Entries shown
>>
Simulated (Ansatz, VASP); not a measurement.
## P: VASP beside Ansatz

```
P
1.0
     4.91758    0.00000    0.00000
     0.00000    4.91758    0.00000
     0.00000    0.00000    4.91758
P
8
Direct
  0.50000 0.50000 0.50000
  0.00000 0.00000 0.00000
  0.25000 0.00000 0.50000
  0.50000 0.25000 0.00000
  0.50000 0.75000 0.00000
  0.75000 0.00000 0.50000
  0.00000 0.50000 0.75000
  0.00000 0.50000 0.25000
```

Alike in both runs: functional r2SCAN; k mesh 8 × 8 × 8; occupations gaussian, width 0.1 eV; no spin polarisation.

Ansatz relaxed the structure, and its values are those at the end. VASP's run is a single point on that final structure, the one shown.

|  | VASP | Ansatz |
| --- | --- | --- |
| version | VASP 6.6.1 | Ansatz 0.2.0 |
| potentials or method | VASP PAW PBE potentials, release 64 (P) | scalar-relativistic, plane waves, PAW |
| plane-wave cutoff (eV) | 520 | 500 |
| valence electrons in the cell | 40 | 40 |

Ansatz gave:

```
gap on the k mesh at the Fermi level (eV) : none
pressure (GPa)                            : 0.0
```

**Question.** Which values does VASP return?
<<

Assigned task
Transcribe all of the material exactly as it appears.

Task response
Simulated (Ansatz, VASP); not a measurement.
## P: VASP beside Ansatz

```
P
1.0
     4.91758    0.00000    0.00000
     0.00000    4.91758    0.00000
     0.00000    0.00000    4.91758
P
8
Direct
  0.50000 0.50000 0.50000
  0.00000 0.00000 0.00000
  0.25000 0.00000 0.50000
  0.50000 0.25000 0.00000
  0.50000 0.75000 0.00000
  0.75000 0.00000 0.50000
  0.00000 0.50000 0.75000
  0.00000 0.50000 0.25000
```

Alike in both runs: functional r2SCAN; k mesh 8 × 8 × 8; occupations gaussian, width 0.1 eV; no spin polarisation.

Ansatz relaxed the structure, and its values are those at the end. VASP's run is a single point on that final structure, the one shown.

|  | VASP | Ansatz |
| --- | --- | --- |
| version | VASP 6.6.1 | Ansatz 0.2.0 |
| potentials or method | VASP PAW PBE potentials, release 64 (P) | scalar-relativistic, plane waves, PAW |
| plane-wave cutoff (eV) | 520 | 500 |
| valence electrons in the cell | 40 | 40 |

Ansatz gave:

```
gap on the k mesh at the Fermi level (eV) : none
pressure (GPa)                            : 0.0
```

**Question.** Which values does VASP return?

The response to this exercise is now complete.